++++

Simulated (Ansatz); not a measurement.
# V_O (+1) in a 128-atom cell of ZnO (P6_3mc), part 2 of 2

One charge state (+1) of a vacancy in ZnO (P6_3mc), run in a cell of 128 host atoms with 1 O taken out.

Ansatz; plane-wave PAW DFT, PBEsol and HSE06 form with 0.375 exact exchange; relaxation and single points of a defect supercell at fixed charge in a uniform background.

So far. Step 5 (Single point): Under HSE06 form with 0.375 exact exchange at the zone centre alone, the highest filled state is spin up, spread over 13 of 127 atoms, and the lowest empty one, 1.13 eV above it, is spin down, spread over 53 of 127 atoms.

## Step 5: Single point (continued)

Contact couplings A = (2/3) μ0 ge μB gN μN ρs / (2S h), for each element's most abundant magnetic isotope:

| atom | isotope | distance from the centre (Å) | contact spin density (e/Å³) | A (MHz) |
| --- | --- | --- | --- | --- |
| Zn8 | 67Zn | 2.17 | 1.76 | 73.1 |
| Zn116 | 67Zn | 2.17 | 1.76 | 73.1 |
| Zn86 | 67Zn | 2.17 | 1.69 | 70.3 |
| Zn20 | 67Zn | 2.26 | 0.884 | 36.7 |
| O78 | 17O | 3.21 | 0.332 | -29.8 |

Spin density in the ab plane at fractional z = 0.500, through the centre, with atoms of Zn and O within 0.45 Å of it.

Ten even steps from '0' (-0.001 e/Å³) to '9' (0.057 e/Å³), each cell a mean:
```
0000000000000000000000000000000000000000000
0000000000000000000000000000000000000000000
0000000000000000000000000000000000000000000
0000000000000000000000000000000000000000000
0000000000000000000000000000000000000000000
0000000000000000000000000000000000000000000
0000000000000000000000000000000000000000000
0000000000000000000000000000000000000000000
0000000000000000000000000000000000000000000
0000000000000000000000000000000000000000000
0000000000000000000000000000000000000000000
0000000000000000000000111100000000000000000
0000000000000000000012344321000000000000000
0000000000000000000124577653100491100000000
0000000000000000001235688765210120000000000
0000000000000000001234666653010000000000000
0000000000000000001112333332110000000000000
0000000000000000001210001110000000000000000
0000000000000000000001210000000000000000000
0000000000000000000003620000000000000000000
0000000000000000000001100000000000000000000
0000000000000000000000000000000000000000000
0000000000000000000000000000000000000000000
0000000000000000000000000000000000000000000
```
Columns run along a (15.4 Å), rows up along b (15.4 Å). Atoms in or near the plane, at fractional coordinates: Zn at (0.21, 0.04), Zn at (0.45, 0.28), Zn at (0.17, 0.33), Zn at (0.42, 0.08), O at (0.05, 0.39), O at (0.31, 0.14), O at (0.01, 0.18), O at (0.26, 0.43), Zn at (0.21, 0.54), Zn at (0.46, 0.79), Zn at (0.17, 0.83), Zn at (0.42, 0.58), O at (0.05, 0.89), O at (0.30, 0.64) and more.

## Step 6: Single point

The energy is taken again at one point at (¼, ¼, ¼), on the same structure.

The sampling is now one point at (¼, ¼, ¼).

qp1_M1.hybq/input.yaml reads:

++++

ACTIVITY: Give back precisely the lines above that start at the line containing "Ansatz; plane-wave PAW" and end at the line containing "Contact couplings A", inclusive. No other lines belong in the output.

TASK RESULT:
Ansatz; plane-wave PAW DFT, PBEsol and HSE06 form with 0.375 exact exchange; relaxation and single points of a defect supercell at fixed charge in a uniform background.

So far. Step 5 (Single point): Under HSE06 form with 0.375 exact exchange at the zone centre alone, the highest filled state is spin up, spread over 13 of 127 atoms, and the lowest empty one, 1.13 eV above it, is spin down, spread over 53 of 127 atoms.

## Step 5: Single point (continued)

Contact couplings A = (2/3) μ0 ge μB gN μN ρs / (2S h), for each element's most abundant magnetic isotope:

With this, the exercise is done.